Dataset extract:
════════

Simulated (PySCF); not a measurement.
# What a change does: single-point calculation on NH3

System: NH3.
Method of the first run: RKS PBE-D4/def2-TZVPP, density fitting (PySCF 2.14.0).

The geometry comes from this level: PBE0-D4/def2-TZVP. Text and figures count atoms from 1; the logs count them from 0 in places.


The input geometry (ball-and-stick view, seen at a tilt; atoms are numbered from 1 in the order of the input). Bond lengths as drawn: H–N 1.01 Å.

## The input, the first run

════════

Work instruction: At the first line of the material above, start reproducing each line exactly, and end with the line that holds "Method of the", adding nothing.

Your solution:
Simulated (PySCF); not a measurement.
# What a change does: single-point calculation on NH3

System: NH3.
Method of the first run: RKS PBE-D4/def2-TZVPP, density fitting (PySCF 2.14.0).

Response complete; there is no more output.